## SUPPLIED DATA
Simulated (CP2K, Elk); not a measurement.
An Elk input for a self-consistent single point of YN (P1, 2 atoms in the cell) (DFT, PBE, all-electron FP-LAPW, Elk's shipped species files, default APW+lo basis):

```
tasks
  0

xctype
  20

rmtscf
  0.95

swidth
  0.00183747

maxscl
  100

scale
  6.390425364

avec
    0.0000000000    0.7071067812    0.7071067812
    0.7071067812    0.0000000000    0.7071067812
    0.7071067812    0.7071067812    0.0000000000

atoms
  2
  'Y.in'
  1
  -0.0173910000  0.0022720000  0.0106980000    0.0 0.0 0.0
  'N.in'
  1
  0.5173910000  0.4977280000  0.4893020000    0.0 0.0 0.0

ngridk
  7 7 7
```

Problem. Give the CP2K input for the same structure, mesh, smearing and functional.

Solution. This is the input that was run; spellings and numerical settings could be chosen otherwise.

## WORK TASK
Transcribe, with no changes, the listing above from its first line through the line with "Problem. Give the", including that line, and stop once it is done.

## TASK SOLUTION
Simulated (CP2K, Elk); not a measurement.
An Elk input for a self-consistent single point of YN (P1, 2 atoms in the cell) (DFT, PBE, all-electron FP-LAPW, Elk's shipped species files, default APW+lo basis):

```
tasks
  0

xctype
  20

rmtscf
  0.95

swidth
  0.00183747

maxscl
  100

scale
  6.390425364

avec
    0.0000000000    0.7071067812    0.7071067812
    0.7071067812    0.0000000000    0.7071067812
    0.7071067812    0.7071067812    0.0000000000

atoms
  2
  'Y.in'
  1
  -0.0173910000  0.0022720000  0.0106980000    0.0 0.0 0.0
  'N.in'
  1
  0.5173910000  0.4977280000  0.4893020000    0.0 0.0 0.0

ngridk
  7 7 7
```

Problem. Give the CP2K input for the same structure, mesh, smearing and functional.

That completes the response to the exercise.